◆ **EXCERPTED DATA**:
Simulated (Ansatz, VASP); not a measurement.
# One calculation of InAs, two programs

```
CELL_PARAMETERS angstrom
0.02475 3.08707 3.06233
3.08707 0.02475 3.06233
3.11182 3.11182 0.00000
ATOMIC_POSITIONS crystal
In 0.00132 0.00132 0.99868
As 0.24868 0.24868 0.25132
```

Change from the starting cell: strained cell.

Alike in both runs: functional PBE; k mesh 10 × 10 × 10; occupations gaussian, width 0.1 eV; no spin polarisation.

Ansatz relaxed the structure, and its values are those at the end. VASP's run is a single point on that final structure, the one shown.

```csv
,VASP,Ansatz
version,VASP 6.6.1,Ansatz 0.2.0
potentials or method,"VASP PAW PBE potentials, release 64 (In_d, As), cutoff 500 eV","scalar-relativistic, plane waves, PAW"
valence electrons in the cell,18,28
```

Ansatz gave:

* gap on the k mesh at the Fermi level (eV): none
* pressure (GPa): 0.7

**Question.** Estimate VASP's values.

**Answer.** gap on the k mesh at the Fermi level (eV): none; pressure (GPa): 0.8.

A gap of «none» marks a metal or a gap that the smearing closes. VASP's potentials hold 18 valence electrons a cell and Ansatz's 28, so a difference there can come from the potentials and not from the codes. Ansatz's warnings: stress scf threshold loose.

◆ **ACTION ITEM**: Only the lines from the start of the listing through the line with "pressure (GPa): 0.8." should be repeated, each exactly as it stands.

◆ **EXERCISE SOLUTION**:
Simulated (Ansatz, VASP); not a measurement.
# One calculation of InAs, two programs

```
CELL_PARAMETERS angstrom
0.02475 3.08707 3.06233
3.08707 0.02475 3.06233
3.11182 3.11182 0.00000
ATOMIC_POSITIONS crystal
In 0.00132 0.00132 0.99868
As 0.24868 0.24868 0.25132
```

Change from the starting cell: strained cell.

Alike in both runs: functional PBE; k mesh 10 × 10 × 10; occupations gaussian, width 0.1 eV; no spin polarisation.

Ansatz relaxed the structure, and its values are those at the end. VASP's run is a single point on that final structure, the one shown.

```csv
,VASP,Ansatz
version,VASP 6.6.1,Ansatz 0.2.0
potentials or method,"VASP PAW PBE potentials, release 64 (In_d, As), cutoff 500 eV","scalar-relativistic, plane waves, PAW"
valence electrons in the cell,18,28
```

Ansatz gave:

* gap on the k mesh at the Fermi level (eV): none
* pressure (GPa): 0.7

**Question.** Estimate VASP's values.

**Answer.** gap on the k mesh at the Fermi level (eV): none; pressure (GPa): 0.8.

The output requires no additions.